| Work order |
When the line with "## Step 6: Effective" is reached, include it and stop; before that, copy each line of the listing exactly from the first.

________

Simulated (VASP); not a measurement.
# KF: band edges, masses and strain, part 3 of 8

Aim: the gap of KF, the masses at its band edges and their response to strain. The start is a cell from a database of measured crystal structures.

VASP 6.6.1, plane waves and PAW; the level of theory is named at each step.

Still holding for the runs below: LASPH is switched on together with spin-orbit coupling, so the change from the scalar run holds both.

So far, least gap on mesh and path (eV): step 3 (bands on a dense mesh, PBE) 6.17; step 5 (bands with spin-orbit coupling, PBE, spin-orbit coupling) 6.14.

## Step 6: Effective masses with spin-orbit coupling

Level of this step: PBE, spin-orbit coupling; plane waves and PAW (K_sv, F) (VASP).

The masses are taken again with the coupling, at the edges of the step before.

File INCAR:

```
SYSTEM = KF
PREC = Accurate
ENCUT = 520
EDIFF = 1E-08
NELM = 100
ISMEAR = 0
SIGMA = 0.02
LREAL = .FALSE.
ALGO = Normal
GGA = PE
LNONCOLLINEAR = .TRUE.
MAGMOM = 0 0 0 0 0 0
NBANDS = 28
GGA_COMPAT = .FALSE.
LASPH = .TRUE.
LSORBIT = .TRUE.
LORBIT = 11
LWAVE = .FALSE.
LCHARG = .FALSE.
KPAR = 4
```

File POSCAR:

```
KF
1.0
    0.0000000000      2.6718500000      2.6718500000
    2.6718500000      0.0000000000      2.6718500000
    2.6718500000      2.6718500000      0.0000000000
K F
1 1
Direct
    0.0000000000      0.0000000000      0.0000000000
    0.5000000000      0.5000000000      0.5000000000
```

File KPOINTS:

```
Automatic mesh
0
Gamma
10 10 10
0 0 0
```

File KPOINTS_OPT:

________

| Response box |
Simulated (VASP); not a measurement.
# KF: band edges, masses and strain, part 3 of 8

Aim: the gap of KF, the masses at its band edges and their response to strain. The start is a cell from a database of measured crystal structures.

VASP 6.6.1, plane waves and PAW; the level of theory is named at each step.

Still holding for the runs below: LASPH is switched on together with spin-orbit coupling, so the change from the scalar run holds both.

So far, least gap on mesh and path (eV): step 3 (bands on a dense mesh, PBE) 6.17; step 5 (bands with spin-orbit coupling, PBE, spin-orbit coupling) 6.14.

## Step 6: Effective masses with spin-orbit coupling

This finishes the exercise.